Record set
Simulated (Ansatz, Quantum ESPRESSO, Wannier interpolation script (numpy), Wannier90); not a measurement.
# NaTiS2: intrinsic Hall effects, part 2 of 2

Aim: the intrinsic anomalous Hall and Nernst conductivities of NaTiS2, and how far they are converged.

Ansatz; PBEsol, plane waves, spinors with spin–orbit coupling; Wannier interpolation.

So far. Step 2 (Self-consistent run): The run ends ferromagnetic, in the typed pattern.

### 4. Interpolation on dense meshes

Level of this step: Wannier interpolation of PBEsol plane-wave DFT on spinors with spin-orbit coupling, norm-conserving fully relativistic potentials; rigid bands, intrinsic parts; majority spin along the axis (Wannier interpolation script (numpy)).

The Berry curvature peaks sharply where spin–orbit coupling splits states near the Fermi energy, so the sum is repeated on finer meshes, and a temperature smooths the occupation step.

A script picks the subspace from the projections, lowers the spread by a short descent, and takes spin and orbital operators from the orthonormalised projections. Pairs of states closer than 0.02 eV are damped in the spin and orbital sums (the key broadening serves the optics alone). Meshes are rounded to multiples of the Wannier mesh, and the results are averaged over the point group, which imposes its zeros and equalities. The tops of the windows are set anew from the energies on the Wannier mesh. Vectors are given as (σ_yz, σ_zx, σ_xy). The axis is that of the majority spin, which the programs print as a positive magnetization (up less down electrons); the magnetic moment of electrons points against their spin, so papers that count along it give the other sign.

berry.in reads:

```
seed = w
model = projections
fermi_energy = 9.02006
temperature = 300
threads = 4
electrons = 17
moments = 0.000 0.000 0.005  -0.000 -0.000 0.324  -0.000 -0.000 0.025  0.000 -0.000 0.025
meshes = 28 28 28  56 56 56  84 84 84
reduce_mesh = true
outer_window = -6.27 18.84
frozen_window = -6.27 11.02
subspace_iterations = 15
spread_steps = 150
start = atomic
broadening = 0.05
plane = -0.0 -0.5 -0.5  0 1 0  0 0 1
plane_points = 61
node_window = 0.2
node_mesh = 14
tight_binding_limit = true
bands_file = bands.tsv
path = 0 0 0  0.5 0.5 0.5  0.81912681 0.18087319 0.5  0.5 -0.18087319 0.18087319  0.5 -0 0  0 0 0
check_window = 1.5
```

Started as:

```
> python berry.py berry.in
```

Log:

Requirement
Above are some records; copy exactly the lines from the one with "### 4. Interpolation on dense meshes" through the one with "The Berry curvature", both included, and no others.

Solution
### 4. Interpolation on dense meshes

Level of this step: Wannier interpolation of PBEsol plane-wave DFT on spinors with spin-orbit coupling, norm-conserving fully relativistic potentials; rigid bands, intrinsic parts; majority spin along the axis (Wannier interpolation script (numpy)).

The Berry curvature peaks sharply where spin–orbit coupling splits states near the Fermi energy, so the sum is repeated on finer meshes, and a temperature smooths the occupation step.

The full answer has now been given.